RECORDED INFORMATION:
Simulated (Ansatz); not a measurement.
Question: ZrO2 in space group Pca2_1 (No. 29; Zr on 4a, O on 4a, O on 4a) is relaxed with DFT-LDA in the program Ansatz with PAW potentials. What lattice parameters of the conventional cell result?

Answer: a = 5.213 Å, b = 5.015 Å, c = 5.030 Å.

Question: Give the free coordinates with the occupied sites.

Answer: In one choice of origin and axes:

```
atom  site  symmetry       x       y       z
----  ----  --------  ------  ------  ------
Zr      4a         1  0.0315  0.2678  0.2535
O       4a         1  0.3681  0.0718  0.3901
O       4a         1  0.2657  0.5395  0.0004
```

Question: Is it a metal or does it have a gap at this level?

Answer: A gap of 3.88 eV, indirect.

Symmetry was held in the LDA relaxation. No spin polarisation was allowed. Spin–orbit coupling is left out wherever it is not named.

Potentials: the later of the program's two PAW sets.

WORK ITEM: The lines above starting at the one that contains "Answer: In one" and ending at the one that contains "Symmetry was held" must be transcribed exactly, and no other lines may appear.

RESULT:
Answer: In one choice of origin and axes:

```
atom  site  symmetry       x       y       z
----  ----  --------  ------  ------  ------
Zr      4a         1  0.0315  0.2678  0.2535
O       4a         1  0.3681  0.0718  0.3901
O       4a         1  0.2657  0.5395  0.0004
```

Question: Is it a metal or does it have a gap at this level?

Answer: A gap of 3.88 eV, indirect.

Symmetry was held in the LDA relaxation. No spin polarisation was allowed. Spin–orbit coupling is left out wherever it is not named.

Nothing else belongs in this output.